Could you set down all of the data again, exactly as it stands?

=== Section Start ===

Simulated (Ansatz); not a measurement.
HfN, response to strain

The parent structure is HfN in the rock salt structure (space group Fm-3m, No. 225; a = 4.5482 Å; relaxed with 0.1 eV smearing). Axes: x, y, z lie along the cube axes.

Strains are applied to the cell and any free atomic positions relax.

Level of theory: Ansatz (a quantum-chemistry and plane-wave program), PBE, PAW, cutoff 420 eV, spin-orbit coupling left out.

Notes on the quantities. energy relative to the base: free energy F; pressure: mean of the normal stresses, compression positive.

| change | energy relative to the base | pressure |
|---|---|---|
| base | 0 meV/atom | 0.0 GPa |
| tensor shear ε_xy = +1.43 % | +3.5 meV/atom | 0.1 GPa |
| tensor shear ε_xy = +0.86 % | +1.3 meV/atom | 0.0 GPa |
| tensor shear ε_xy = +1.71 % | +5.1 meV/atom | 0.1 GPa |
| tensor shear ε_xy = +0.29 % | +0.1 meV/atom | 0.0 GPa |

=== Section End ===

[Written answer]
Simulated (Ansatz); not a measurement.
HfN, response to strain

The parent structure is HfN in the rock salt structure (space group Fm-3m, No. 225; a = 4.5482 Å; relaxed with 0.1 eV smearing). Axes: x, y, z lie along the cube axes.

Strains are applied to the cell and any free atomic positions relax.

Level of theory: Ansatz (a quantum-chemistry and plane-wave program), PBE, PAW, cutoff 420 eV, spin-orbit coupling left out.

Notes on the quantities. energy relative to the base: free energy F; pressure: mean of the normal stresses, compression positive.

| change | energy relative to the base | pressure |
|---|---|---|
| base | 0 meV/atom | 0.0 GPa |
| tensor shear ε_xy = +1.43 % | +3.5 meV/atom | 0.1 GPa |
| tensor shear ε_xy = +0.86 % | +1.3 meV/atom | 0.0 GPa |
| tensor shear ε_xy = +1.71 % | +5.1 meV/atom | 0.1 GPa |
| tensor shear ε_xy = +0.29 % | +0.1 meV/atom | 0.0 GPa |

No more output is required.